Extracted information: Begin
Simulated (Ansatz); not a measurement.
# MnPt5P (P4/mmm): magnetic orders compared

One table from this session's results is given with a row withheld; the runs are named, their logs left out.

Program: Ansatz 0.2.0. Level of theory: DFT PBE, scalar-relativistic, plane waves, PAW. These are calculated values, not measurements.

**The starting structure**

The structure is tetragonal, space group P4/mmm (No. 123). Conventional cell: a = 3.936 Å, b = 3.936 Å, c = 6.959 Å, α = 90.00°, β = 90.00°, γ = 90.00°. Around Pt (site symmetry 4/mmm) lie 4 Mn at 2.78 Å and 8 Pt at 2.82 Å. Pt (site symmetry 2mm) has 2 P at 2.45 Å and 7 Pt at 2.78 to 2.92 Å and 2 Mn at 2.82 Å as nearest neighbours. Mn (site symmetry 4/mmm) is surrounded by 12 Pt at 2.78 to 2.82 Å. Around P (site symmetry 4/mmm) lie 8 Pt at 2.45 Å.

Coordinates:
Extracted information: End

**Work item**: Please retype the data exactly as it stands, from its first line down to the line that contains "The structure is", then stop.

**Written answer**:
Simulated (Ansatz); not a measurement.
# MnPt5P (P4/mmm): magnetic orders compared

One table from this session's results is given with a row withheld; the runs are named, their logs left out.

Program: Ansatz 0.2.0. Level of theory: DFT PBE, scalar-relativistic, plane waves, PAW. These are calculated values, not measurements.

**The starting structure**

The structure is tetragonal, space group P4/mmm (No. 123). Conventional cell: a = 3.936 Å, b = 3.936 Å, c = 6.959 Å, α = 90.00°, β = 90.00°, γ = 90.00°. Around Pt (site symmetry 4/mmm) lie 4 Mn at 2.78 Å and 8 Pt at 2.82 Å. Pt (site symmetry 2mm) has 2 P at 2.45 Å and 7 Pt at 2.78 to 2.92 Å and 2 Mn at 2.82 Å as nearest neighbours. Mn (site symmetry 4/mmm) is surrounded by 12 Pt at 2.78 to 2.82 Å. Around P (site symmetry 4/mmm) lie 8 Pt at 2.45 Å.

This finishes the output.